Work task: Restate word for word the lines that begin the listing and end with the line holding "Crystalline Al, 864".

▬▬▬▬▬▬▬▬▬▬

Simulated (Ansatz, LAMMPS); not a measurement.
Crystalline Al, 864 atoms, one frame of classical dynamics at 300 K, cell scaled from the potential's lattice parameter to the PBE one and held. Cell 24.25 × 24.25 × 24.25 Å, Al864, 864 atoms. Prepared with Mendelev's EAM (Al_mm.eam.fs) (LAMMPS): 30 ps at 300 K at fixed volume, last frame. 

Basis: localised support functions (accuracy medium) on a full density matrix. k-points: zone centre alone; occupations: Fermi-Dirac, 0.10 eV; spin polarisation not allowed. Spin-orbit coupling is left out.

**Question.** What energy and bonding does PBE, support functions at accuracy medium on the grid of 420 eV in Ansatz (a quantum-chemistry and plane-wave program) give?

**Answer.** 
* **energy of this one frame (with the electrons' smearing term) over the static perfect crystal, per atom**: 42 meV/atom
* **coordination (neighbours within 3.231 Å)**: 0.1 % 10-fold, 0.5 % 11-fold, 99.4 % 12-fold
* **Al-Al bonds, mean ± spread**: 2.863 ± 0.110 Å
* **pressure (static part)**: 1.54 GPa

▬▬▬▬▬▬▬▬▬▬

Answer box:
Simulated (Ansatz, LAMMPS); not a measurement.
Crystalline Al, 864 atoms, one frame of classical dynamics at 300 K, cell scaled from the potential's lattice parameter to the PBE one and held. Cell 24.25 × 24.25 × 24.25 Å, Al864, 864 atoms. Prepared with Mendelev's EAM (Al_mm.eam.fs) (LAMMPS): 30 ps at 300 K at fixed volume, last frame. 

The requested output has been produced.